Reproduce all of the data exactly as written.

» **DATA LISTING**
--- START ---

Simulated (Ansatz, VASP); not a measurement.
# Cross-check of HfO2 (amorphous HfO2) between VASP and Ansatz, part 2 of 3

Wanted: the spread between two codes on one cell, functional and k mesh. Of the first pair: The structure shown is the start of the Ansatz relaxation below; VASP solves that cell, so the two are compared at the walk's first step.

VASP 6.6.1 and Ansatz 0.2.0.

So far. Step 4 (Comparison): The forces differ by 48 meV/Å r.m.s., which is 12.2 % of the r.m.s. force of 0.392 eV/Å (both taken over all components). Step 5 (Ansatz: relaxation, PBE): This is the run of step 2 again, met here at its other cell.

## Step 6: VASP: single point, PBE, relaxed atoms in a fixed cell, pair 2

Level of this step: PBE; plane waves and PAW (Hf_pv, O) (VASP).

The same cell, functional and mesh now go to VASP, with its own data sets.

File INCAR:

--- END ---

» **TASK SOLUTION**
Simulated (Ansatz, VASP); not a measurement.
# Cross-check of HfO2 (amorphous HfO2) between VASP and Ansatz, part 2 of 3

Wanted: the spread between two codes on one cell, functional and k mesh. Of the first pair: The structure shown is the start of the Ansatz relaxation below; VASP solves that cell, so the two are compared at the walk's first step.

VASP 6.6.1 and Ansatz 0.2.0.

So far. Step 4 (Comparison): The forces differ by 48 meV/Å r.m.s., which is 12.2 % of the r.m.s. force of 0.392 eV/Å (both taken over all components). Step 5 (Ansatz: relaxation, PBE): This is the run of step 2 again, met here at its other cell.

## Step 6: VASP: single point, PBE, relaxed atoms in a fixed cell, pair 2

Level of this step: PBE; plane waves and PAW (Hf_pv, O) (VASP).

The same cell, functional and mesh now go to VASP, with its own data sets.

File INCAR:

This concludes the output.